● **Requirement**: The whole listing below should be output again, word for word.

● **Data for review**:
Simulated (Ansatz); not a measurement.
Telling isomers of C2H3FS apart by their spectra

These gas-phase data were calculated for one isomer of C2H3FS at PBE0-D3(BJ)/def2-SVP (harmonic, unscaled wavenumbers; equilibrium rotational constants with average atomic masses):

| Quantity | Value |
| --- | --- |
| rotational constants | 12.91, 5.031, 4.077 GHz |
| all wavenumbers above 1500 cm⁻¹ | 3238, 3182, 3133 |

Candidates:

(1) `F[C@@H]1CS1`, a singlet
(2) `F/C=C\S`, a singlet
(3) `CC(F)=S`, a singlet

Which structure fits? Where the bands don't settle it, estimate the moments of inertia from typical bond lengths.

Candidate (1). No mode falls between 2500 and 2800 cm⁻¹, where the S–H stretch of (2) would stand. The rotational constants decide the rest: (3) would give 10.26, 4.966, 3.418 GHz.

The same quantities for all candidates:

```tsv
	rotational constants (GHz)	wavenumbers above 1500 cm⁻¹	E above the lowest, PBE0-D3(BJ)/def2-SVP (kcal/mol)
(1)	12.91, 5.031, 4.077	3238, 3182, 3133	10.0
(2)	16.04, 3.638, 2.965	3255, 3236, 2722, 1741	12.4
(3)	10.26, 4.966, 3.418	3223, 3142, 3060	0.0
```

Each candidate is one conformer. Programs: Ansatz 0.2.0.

● **Exercise answer**:
Simulated (Ansatz); not a measurement.
Telling isomers of C2H3FS apart by their spectra

These gas-phase data were calculated for one isomer of C2H3FS at PBE0-D3(BJ)/def2-SVP (harmonic, unscaled wavenumbers; equilibrium rotational constants with average atomic masses):

| Quantity | Value |
| --- | --- |
| rotational constants | 12.91, 5.031, 4.077 GHz |
| all wavenumbers above 1500 cm⁻¹ | 3238, 3182, 3133 |

Candidates:

(1) `F[C@@H]1CS1`, a singlet
(2) `F/C=C\S`, a singlet
(3) `CC(F)=S`, a singlet

Which structure fits? Where the bands don't settle it, estimate the moments of inertia from typical bond lengths.

Candidate (1). No mode falls between 2500 and 2800 cm⁻¹, where the S–H stretch of (2) would stand. The rotational constants decide the rest: (3) would give 10.26, 4.966, 3.418 GHz.

The same quantities for all candidates:

```tsv
	rotational constants (GHz)	wavenumbers above 1500 cm⁻¹	E above the lowest, PBE0-D3(BJ)/def2-SVP (kcal/mol)
(1)	12.91, 5.031, 4.077	3238, 3182, 3133	10.0
(2)	16.04, 3.638, 2.965	3255, 3236, 2722, 1741	12.4
(3)	10.26, 4.966, 3.418	3223, 3142, 3060	0.0
```

Each candidate is one conformer. Programs: Ansatz 0.2.0.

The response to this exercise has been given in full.